- Action item
Write out, please, the lines from the beginning of the material to the line with "A field of 0.4", including both ends and nothing else.

- Data excerpts
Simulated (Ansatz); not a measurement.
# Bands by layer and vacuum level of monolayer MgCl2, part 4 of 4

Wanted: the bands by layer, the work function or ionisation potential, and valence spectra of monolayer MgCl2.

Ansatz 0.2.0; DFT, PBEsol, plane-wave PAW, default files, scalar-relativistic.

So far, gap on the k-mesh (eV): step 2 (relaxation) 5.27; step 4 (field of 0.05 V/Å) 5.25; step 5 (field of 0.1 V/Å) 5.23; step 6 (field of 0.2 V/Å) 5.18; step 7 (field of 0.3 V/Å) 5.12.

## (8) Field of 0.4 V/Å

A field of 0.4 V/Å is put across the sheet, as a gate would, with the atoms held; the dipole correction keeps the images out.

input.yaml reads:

- Your response
Simulated (Ansatz); not a measurement.
# Bands by layer and vacuum level of monolayer MgCl2, part 4 of 4

Wanted: the bands by layer, the work function or ionisation potential, and valence spectra of monolayer MgCl2.

Ansatz 0.2.0; DFT, PBEsol, plane-wave PAW, default files, scalar-relativistic.

So far, gap on the k-mesh (eV): step 2 (relaxation) 5.27; step 4 (field of 0.05 V/Å) 5.25; step 5 (field of 0.1 V/Å) 5.23; step 6 (field of 0.2 V/Å) 5.18; step 7 (field of 0.3 V/Å) 5.12.

## (8) Field of 0.4 V/Å

A field of 0.4 V/Å is put across the sheet, as a gate would, with the atoms held; the dipole correction keeps the images out.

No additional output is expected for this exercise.